- Work order
Retype verbatim the lines of the listing, from the very first through the line with "Input file for".

- Excerpted records
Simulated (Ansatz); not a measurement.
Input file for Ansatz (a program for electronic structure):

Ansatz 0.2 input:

- Response
Simulated (Ansatz); not a measurement.
Input file for Ansatz (a program for electronic structure):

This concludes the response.